__Data for analysis__
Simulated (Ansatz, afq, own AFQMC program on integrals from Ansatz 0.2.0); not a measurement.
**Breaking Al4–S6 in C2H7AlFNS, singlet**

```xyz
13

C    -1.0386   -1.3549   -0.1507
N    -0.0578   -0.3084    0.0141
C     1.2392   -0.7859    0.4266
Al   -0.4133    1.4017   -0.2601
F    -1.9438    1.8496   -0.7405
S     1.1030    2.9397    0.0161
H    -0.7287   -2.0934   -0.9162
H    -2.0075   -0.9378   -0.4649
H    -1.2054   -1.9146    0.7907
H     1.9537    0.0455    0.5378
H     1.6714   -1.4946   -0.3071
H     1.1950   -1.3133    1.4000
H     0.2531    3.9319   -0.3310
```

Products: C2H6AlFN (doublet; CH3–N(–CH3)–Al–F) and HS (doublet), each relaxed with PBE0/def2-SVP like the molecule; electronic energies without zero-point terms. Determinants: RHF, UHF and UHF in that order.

__Brief__
Please write out the entries above in full, exactly as they read.

__Solution__
Simulated (Ansatz, afq, own AFQMC program on integrals from Ansatz 0.2.0); not a measurement.
**Breaking Al4–S6 in C2H7AlFNS, singlet**

```xyz
13

C    -1.0386   -1.3549   -0.1507
N    -0.0578   -0.3084    0.0141
C     1.2392   -0.7859    0.4266
Al   -0.4133    1.4017   -0.2601
F    -1.9438    1.8496   -0.7405
S     1.1030    2.9397    0.0161
H    -0.7287   -2.0934   -0.9162
H    -2.0075   -0.9378   -0.4649
H    -1.2054   -1.9146    0.7907
H     1.9537    0.0455    0.5378
H     1.6714   -1.4946   -0.3071
H     1.1950   -1.3133    1.4000
H     0.2531    3.9319   -0.3310
```

Products: C2H6AlFN (doublet; CH3–N(–CH3)–Al–F) and HS (doublet), each relaxed with PBE0/def2-SVP like the molecule; electronic energies without zero-point terms. Determinants: RHF, UHF and UHF in that order.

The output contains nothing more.